* Material shown:
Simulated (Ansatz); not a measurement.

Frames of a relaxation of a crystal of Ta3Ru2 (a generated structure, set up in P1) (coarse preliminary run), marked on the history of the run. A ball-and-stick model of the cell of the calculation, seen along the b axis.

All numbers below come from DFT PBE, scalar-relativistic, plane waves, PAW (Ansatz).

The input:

* Action item: All entries should be restated word for word.

* Response:
Simulated (Ansatz); not a measurement.

Frames of a relaxation of a crystal of Ta3Ru2 (a generated structure, set up in P1) (coarse preliminary run), marked on the history of the run. A ball-and-stick model of the cell of the calculation, seen along the b axis.

All numbers below come from DFT PBE, scalar-relativistic, plane waves, PAW (Ansatz).

The input:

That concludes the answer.